+++
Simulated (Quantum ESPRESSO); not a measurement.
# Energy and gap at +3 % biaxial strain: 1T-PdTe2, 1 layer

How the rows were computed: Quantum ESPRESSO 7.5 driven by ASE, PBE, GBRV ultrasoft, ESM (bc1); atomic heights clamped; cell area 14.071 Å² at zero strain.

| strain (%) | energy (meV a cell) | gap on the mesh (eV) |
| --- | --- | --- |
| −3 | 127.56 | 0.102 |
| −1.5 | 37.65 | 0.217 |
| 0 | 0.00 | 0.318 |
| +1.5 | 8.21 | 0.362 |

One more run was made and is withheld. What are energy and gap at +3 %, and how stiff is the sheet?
+++

§ **ACTIVITY**
Return all of the material exactly as written, from the first line through the last.

§ **WRITTEN ANSWER**
Simulated (Quantum ESPRESSO); not a measurement.
# Energy and gap at +3 % biaxial strain: 1T-PdTe2, 1 layer

How the rows were computed: Quantum ESPRESSO 7.5 driven by ASE, PBE, GBRV ultrasoft, ESM (bc1); atomic heights clamped; cell area 14.071 Å² at zero strain.

| strain (%) | energy (meV a cell) | gap on the mesh (eV) |
| --- | --- | --- |
| −3 | 127.56 | 0.102 |
| −1.5 | 37.65 | 0.217 |
| 0 | 0.00 | 0.318 |
| +1.5 | 8.21 | 0.362 |

One more run was made and is withheld. What are energy and gap at +3 %, and how stiff is the sheet?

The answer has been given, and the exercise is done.